> [MATERIAL SUPPLIED]:
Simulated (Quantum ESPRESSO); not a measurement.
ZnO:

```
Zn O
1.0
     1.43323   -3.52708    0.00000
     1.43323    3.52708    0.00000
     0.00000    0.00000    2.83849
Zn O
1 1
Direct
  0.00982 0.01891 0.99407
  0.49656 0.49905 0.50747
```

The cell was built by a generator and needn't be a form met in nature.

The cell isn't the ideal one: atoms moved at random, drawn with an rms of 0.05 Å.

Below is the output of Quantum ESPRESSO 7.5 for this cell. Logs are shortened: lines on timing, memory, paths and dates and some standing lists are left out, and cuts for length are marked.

> [WORK ORDER]: Your task is to retype the entries verbatim, starting with the line that holds "The cell was" and stopping after the line that holds "The cell isn't".

> [WRITTEN ANSWER]:
The cell was built by a generator and needn't be a form met in nature.

The cell isn't the ideal one: atoms moved at random, drawn with an rms of 0.05 Å.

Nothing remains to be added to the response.